-- Requirement --
Retype each record shown below, leaving every character as it is.

-- Record excerpts --
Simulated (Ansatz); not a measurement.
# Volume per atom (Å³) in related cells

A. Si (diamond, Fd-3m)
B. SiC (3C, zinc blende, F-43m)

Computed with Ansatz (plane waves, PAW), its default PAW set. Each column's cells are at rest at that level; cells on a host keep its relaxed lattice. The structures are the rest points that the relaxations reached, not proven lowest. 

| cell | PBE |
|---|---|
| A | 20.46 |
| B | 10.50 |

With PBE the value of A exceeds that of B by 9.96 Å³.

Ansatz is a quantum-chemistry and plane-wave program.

-- Task response --
Simulated (Ansatz); not a measurement.
# Volume per atom (Å³) in related cells

A. Si (diamond, Fd-3m)
B. SiC (3C, zinc blende, F-43m)

Computed with Ansatz (plane waves, PAW), its default PAW set. Each column's cells are at rest at that level; cells on a host keep its relaxed lattice. The structures are the rest points that the relaxations reached, not proven lowest. 

| cell | PBE |
|---|---|
| A | 20.46 |
| B | 10.50 |

With PBE the value of A exceeds that of B by 9.96 Å³.

Ansatz is a quantum-chemistry and plane-wave program.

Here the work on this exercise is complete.